■ Supplied material
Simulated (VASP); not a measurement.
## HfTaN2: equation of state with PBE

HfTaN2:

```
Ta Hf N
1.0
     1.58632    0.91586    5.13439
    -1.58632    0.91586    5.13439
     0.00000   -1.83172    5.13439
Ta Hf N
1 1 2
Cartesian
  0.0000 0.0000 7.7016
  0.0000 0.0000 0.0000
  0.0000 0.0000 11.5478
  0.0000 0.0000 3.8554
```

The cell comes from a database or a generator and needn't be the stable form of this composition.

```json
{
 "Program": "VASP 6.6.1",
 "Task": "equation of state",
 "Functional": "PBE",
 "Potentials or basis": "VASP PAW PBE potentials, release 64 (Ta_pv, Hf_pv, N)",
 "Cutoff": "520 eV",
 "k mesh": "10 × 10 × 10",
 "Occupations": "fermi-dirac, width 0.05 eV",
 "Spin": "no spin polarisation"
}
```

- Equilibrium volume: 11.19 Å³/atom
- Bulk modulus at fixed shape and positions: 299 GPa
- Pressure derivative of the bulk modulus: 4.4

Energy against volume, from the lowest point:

■ Activity
Print the entries above exactly as they were written, down to the last line.

■ Written solution
Simulated (VASP); not a measurement.
## HfTaN2: equation of state with PBE

HfTaN2:

```
Ta Hf N
1.0
     1.58632    0.91586    5.13439
    -1.58632    0.91586    5.13439
     0.00000   -1.83172    5.13439
Ta Hf N
1 1 2
Cartesian
  0.0000 0.0000 7.7016
  0.0000 0.0000 0.0000
  0.0000 0.0000 11.5478
  0.0000 0.0000 3.8554
```

The cell comes from a database or a generator and needn't be the stable form of this composition.

```json
{
 "Program": "VASP 6.6.1",
 "Task": "equation of state",
 "Functional": "PBE",
 "Potentials or basis": "VASP PAW PBE potentials, release 64 (Ta_pv, Hf_pv, N)",
 "Cutoff": "520 eV",
 "k mesh": "10 × 10 × 10",
 "Occupations": "fermi-dirac, width 0.05 eV",
 "Spin": "no spin polarisation"
}
```

- Equilibrium volume: 11.19 Å³/atom
- Bulk modulus at fixed shape and positions: 299 GPa
- Pressure derivative of the bulk modulus: 4.4

Energy against volume, from the lowest point:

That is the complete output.